**Data excerpts:**
BEGIN
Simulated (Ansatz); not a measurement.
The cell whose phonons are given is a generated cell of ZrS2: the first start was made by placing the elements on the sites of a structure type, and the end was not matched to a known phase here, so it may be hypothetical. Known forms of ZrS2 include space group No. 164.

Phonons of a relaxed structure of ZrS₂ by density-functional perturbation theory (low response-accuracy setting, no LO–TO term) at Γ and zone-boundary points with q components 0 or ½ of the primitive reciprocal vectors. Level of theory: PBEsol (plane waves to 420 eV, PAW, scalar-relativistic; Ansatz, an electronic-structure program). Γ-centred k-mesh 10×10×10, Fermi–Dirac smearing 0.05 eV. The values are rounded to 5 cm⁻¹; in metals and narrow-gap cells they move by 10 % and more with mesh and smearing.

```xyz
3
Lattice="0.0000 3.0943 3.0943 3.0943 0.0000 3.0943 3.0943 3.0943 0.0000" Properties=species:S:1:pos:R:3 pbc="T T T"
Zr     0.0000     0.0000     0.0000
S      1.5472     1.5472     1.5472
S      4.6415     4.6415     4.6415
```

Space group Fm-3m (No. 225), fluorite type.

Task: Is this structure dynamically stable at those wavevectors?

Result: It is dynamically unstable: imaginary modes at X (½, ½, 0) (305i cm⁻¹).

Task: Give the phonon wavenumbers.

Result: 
END

Each line from the start of the records through the line holding "Task: Give the phonon wavenumbers." must be returned exactly; nothing else belongs in the answer.

**Task solution:**
Simulated (Ansatz); not a measurement.
The cell whose phonons are given is a generated cell of ZrS2: the first start was made by placing the elements on the sites of a structure type, and the end was not matched to a known phase here, so it may be hypothetical. Known forms of ZrS2 include space group No. 164.

Phonons of a relaxed structure of ZrS₂ by density-functional perturbation theory (low response-accuracy setting, no LO–TO term) at Γ and zone-boundary points with q components 0 or ½ of the primitive reciprocal vectors. Level of theory: PBEsol (plane waves to 420 eV, PAW, scalar-relativistic; Ansatz, an electronic-structure program). Γ-centred k-mesh 10×10×10, Fermi–Dirac smearing 0.05 eV. The values are rounded to 5 cm⁻¹; in metals and narrow-gap cells they move by 10 % and more with mesh and smearing.

```xyz
3
Lattice="0.0000 3.0943 3.0943 3.0943 0.0000 3.0943 3.0943 3.0943 0.0000" Properties=species:S:1:pos:R:3 pbc="T T T"
Zr     0.0000     0.0000     0.0000
S      1.5472     1.5472     1.5472
S      4.6415     4.6415     4.6415
```

Space group Fm-3m (No. 225), fluorite type.

Task: Is this structure dynamically stable at those wavevectors?

Result: It is dynamically unstable: imaginary modes at X (½, ½, 0) (305i cm⁻¹).

Task: Give the phonon wavenumbers.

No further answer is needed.